**WORK TASK**
Repeat the material exactly, every line of it.

**LISTED ENTRIES**
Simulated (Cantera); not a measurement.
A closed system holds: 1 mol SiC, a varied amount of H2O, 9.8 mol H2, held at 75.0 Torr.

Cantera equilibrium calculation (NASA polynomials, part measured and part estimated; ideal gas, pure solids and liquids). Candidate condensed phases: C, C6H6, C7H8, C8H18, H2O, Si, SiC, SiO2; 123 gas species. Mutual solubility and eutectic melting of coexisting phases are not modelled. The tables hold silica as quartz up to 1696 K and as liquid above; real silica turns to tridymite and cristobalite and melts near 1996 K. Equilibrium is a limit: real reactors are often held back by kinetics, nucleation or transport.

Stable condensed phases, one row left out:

**WRITTEN REPLY**
Simulated (Cantera); not a measurement.
A closed system holds: 1 mol SiC, a varied amount of H2O, 9.8 mol H2, held at 75.0 Torr.

Cantera equilibrium calculation (NASA polynomials, part measured and part estimated; ideal gas, pure solids and liquids). Candidate condensed phases: C, C6H6, C7H8, C8H18, H2O, Si, SiC, SiO2; 123 gas species. Mutual solubility and eutectic melting of coexisting phases are not modelled. The tables hold silica as quartz up to 1696 K and as liquid above; real silica turns to tridymite and cristobalite and melts near 1996 K. Equilibrium is a limit: real reactors are often held back by kinetics, nucleation or transport.

Stable condensed phases, one row left out:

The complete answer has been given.